Action item:
Write out the data exactly from its first line onward, ending with the line in which "Code: Ansatz 0.2.0." appears.

Entries provided:
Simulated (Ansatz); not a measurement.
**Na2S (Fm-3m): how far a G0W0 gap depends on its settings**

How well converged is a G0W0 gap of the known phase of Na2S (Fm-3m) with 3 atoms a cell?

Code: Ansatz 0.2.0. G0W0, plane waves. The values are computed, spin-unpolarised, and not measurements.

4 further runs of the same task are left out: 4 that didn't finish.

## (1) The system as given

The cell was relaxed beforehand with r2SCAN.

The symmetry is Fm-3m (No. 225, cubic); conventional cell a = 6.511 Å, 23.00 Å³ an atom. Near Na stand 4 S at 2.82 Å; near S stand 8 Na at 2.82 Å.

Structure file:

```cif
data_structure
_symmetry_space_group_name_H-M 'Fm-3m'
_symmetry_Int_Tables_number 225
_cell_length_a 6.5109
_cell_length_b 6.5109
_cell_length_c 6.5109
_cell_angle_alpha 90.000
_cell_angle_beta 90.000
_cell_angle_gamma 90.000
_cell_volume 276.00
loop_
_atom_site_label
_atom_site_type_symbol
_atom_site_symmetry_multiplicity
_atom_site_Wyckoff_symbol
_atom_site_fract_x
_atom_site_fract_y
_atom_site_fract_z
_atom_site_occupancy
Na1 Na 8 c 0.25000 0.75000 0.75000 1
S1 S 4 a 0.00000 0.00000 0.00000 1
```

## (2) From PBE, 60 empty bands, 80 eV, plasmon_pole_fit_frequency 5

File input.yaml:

Answer area:
Simulated (Ansatz); not a measurement.
**Na2S (Fm-3m): how far a G0W0 gap depends on its settings**

How well converged is a G0W0 gap of the known phase of Na2S (Fm-3m) with 3 atoms a cell?

Code: Ansatz 0.2.0. G0W0, plane waves. The values are computed, spin-unpolarised, and not measurements.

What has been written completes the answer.